### EXERCISE
Everything from the first line below through the line with "System: ZnSe (Stilleite), 1" is to be transcribed exactly, and nothing past it.

= = = =

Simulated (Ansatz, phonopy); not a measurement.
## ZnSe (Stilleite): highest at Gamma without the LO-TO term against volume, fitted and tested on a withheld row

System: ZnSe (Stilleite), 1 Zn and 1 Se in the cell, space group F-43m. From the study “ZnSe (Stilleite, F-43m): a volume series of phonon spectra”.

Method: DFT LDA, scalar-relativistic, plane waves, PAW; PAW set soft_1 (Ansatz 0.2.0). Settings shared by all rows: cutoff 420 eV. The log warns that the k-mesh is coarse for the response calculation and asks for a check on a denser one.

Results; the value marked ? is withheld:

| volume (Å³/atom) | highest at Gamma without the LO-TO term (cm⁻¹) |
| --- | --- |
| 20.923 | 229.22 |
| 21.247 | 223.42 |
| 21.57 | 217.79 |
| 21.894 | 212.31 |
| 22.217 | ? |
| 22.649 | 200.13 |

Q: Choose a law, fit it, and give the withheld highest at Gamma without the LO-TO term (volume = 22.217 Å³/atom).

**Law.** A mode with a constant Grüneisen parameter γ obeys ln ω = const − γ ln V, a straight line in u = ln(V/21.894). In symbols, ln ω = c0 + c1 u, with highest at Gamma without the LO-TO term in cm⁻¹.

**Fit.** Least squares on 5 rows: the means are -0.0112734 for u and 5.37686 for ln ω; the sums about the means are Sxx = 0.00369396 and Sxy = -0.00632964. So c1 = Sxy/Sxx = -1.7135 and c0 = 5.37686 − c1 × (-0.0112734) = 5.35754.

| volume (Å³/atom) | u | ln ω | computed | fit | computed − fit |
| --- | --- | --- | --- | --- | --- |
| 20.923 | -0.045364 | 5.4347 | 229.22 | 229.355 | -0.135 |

= = = =

### EXPECTED ANSWER
Simulated (Ansatz, phonopy); not a measurement.
## ZnSe (Stilleite): highest at Gamma without the LO-TO term against volume, fitted and tested on a withheld row

System: ZnSe (Stilleite), 1 Zn and 1 Se in the cell, space group F-43m. From the study “ZnSe (Stilleite, F-43m): a volume series of phonon spectra”.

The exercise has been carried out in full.